= Requirement =
Here the job is to restate every entry word for word.

= Extracted material =
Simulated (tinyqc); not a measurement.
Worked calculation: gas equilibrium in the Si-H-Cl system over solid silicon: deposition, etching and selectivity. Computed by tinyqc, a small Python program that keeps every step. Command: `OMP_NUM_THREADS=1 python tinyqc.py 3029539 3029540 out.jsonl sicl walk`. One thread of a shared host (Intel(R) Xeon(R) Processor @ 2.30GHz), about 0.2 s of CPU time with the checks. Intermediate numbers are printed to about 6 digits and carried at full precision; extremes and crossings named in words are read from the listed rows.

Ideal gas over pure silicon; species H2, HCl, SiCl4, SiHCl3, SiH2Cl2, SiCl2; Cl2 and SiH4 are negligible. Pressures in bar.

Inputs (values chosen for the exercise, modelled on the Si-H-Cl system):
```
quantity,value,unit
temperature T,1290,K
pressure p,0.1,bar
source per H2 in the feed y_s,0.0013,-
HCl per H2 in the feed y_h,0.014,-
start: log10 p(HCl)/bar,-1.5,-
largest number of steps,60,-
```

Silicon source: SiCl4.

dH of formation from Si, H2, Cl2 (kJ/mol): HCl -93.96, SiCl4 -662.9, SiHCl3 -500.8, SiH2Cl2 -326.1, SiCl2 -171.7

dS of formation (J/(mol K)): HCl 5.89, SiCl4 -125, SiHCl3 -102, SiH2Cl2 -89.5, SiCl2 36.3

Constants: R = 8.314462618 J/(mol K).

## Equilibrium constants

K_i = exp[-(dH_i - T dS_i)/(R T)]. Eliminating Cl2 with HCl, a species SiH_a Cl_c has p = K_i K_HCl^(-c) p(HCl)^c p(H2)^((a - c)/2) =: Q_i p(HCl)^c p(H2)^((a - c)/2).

= Answer area =
Simulated (tinyqc); not a measurement.
Worked calculation: gas equilibrium in the Si-H-Cl system over solid silicon: deposition, etching and selectivity. Computed by tinyqc, a small Python program that keeps every step. Command: `OMP_NUM_THREADS=1 python tinyqc.py 3029539 3029540 out.jsonl sicl walk`. One thread of a shared host (Intel(R) Xeon(R) Processor @ 2.30GHz), about 0.2 s of CPU time with the checks. Intermediate numbers are printed to about 6 digits and carried at full precision; extremes and crossings named in words are read from the listed rows.

Ideal gas over pure silicon; species H2, HCl, SiCl4, SiHCl3, SiH2Cl2, SiCl2; Cl2 and SiH4 are negligible. Pressures in bar.

Inputs (values chosen for the exercise, modelled on the Si-H-Cl system):
```
quantity,value,unit
temperature T,1290,K
pressure p,0.1,bar
source per H2 in the feed y_s,0.0013,-
HCl per H2 in the feed y_h,0.014,-
start: log10 p(HCl)/bar,-1.5,-
largest number of steps,60,-
```

Silicon source: SiCl4.

dH of formation from Si, H2, Cl2 (kJ/mol): HCl -93.96, SiCl4 -662.9, SiHCl3 -500.8, SiH2Cl2 -326.1, SiCl2 -171.7

dS of formation (J/(mol K)): HCl 5.89, SiCl4 -125, SiHCl3 -102, SiH2Cl2 -89.5, SiCl2 36.3

Constants: R = 8.314462618 J/(mol K).

## Equilibrium constants

K_i = exp[-(dH_i - T dS_i)/(R T)]. Eliminating Cl2 with HCl, a species SiH_a Cl_c has p = K_i K_HCl^(-c) p(HCl)^c p(H2)^((a - c)/2) =: Q_i p(HCl)^c p(H2)^((a - c)/2).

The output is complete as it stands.